## WORK TASK
Extract the lines from the first line of the records below through the line containing "In doubt: warnings", inclusive, and reproduce them exactly as written.

RECORDS SUPPLIED Start Marker

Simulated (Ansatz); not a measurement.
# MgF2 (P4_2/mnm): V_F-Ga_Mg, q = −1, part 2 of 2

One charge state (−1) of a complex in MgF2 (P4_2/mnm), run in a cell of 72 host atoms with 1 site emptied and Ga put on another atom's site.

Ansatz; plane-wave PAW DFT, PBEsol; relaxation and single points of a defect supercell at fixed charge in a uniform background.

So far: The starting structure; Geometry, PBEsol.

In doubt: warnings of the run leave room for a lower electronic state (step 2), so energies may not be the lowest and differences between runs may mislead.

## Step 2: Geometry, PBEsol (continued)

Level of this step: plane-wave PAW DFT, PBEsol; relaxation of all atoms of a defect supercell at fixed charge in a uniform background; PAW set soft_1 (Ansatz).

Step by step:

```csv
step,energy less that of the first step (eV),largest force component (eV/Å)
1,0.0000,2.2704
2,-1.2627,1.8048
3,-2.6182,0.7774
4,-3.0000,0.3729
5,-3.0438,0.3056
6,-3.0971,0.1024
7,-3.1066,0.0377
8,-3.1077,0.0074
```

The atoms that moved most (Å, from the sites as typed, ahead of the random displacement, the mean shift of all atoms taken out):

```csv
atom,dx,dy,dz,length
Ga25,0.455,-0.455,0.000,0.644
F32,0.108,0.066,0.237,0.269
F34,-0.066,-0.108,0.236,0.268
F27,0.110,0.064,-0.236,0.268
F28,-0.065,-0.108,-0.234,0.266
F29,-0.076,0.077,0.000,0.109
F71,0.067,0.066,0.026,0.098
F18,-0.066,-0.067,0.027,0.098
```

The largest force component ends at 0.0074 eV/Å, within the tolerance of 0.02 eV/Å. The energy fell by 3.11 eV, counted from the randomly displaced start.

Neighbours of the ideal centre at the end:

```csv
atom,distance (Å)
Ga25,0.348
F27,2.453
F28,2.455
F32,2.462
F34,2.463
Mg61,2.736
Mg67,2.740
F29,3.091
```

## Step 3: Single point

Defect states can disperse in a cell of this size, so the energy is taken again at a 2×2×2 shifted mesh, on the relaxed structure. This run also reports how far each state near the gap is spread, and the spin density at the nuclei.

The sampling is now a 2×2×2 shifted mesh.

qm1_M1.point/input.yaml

RECORDS SUPPLIED End Marker

## EXERCISE ANSWER
Simulated (Ansatz); not a measurement.
# MgF2 (P4_2/mnm): V_F-Ga_Mg, q = −1, part 2 of 2

One charge state (−1) of a complex in MgF2 (P4_2/mnm), run in a cell of 72 host atoms with 1 site emptied and Ga put on another atom's site.

Ansatz; plane-wave PAW DFT, PBEsol; relaxation and single points of a defect supercell at fixed charge in a uniform background.

So far: The starting structure; Geometry, PBEsol.

In doubt: warnings of the run leave room for a lower electronic state (step 2), so energies may not be the lowest and differences between runs may mislead.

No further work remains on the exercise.